Return the records below exactly, leaving nothing out.

= = = =

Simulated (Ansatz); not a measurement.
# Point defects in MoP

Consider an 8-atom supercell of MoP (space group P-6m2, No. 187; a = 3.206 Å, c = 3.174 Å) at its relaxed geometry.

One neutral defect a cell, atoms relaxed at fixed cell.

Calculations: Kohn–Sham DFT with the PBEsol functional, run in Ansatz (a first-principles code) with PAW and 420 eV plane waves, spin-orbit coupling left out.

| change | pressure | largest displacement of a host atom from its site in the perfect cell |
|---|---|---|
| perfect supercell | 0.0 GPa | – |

= = = =

Expected answer:
Simulated (Ansatz); not a measurement.
# Point defects in MoP

Consider an 8-atom supercell of MoP (space group P-6m2, No. 187; a = 3.206 Å, c = 3.174 Å) at its relaxed geometry.

One neutral defect a cell, atoms relaxed at fixed cell.

Calculations: Kohn–Sham DFT with the PBEsol functional, run in Ansatz (a first-principles code) with PAW and 420 eV plane waves, spin-orbit coupling left out.

| change | pressure | largest displacement of a host atom from its site in the perfect cell |
|---|---|---|
| perfect supercell | 0.0 GPa | – |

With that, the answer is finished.